Copy the lines below verbatim. Begin with the first and end with the line containing "does it lie?**".

==================================================
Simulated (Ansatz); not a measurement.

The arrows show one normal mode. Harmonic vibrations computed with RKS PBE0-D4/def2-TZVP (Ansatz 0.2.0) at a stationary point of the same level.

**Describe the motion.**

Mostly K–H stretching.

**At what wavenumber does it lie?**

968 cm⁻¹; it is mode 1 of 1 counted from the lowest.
==================================================

> _Your response_:
Simulated (Ansatz); not a measurement.

The arrows show one normal mode. Harmonic vibrations computed with RKS PBE0-D4/def2-TZVP (Ansatz 0.2.0) at a stationary point of the same level.

**Describe the motion.**

Mostly K–H stretching.

**At what wavenumber does it lie?**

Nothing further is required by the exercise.